Action item:
What is needed here is a faithful repeat of every entry, with no character changed.

Material supplied:
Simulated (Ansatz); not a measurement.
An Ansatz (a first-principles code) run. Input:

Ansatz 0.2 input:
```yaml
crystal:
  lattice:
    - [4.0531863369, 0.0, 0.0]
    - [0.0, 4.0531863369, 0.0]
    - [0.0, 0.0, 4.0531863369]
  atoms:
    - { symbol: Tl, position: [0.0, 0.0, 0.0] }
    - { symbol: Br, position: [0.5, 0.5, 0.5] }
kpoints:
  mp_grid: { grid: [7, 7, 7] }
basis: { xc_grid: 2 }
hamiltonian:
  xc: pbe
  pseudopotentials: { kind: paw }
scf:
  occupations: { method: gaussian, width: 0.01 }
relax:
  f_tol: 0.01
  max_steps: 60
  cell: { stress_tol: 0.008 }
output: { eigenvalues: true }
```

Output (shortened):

Written answer:
Simulated (Ansatz); not a measurement.
An Ansatz (a first-principles code) run. Input:

Ansatz 0.2 input:
```yaml
crystal:
  lattice:
    - [4.0531863369, 0.0, 0.0]
    - [0.0, 4.0531863369, 0.0]
    - [0.0, 0.0, 4.0531863369]
  atoms:
    - { symbol: Tl, position: [0.0, 0.0, 0.0] }
    - { symbol: Br, position: [0.5, 0.5, 0.5] }
kpoints:
  mp_grid: { grid: [7, 7, 7] }
basis: { xc_grid: 2 }
hamiltonian:
  xc: pbe
  pseudopotentials: { kind: paw }
scf:
  occupations: { method: gaussian, width: 0.01 }
relax:
  f_tol: 0.01
  max_steps: 60
  cell: { stress_tol: 0.008 }
output: { eigenvalues: true }
```

Output (shortened):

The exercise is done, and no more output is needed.